§ **WORK INSTRUCTION**:
What you return must match the material exactly, with every line present.

- Opening Delimiter -
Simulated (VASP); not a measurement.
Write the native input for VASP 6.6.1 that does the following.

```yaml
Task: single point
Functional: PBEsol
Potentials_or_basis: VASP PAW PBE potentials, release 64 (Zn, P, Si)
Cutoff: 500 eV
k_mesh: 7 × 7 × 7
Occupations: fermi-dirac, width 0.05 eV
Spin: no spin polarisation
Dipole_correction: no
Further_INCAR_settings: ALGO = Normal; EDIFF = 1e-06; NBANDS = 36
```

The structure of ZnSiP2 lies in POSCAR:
- Closing Delimiter -

§ **EXERCISE RESPONSE**:
Simulated (VASP); not a measurement.
Write the native input for VASP 6.6.1 that does the following.

```yaml
Task: single point
Functional: PBEsol
Potentials_or_basis: VASP PAW PBE potentials, release 64 (Zn, P, Si)
Cutoff: 500 eV
k_mesh: 7 × 7 × 7
Occupations: fermi-dirac, width 0.05 eV
Spin: no spin polarisation
Dipole_correction: no
Further_INCAR_settings: ALGO = Normal; EDIFF = 1e-06; NBANDS = 36
```

The structure of ZnSiP2 lies in POSCAR:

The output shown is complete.